> [Activity]
All lines from the first line of the material up to and including the line with "Estimate its harmonic wavenumber." must be copied exactly, and no others.

> [Entries provided]
☆ ☆ ☆ ☆ ☆ ☆ ☆

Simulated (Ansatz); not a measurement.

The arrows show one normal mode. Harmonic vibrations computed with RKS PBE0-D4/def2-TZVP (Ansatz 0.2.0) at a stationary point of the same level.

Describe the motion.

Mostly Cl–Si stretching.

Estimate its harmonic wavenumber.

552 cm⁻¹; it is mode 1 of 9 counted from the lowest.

☆ ☆ ☆ ☆ ☆ ☆ ☆

> [Expected answer]
Simulated (Ansatz); not a measurement.

The arrows show one normal mode. Harmonic vibrations computed with RKS PBE0-D4/def2-TZVP (Ansatz 0.2.0) at a stationary point of the same level.

Describe the motion.

Mostly Cl–Si stretching.

Estimate its harmonic wavenumber.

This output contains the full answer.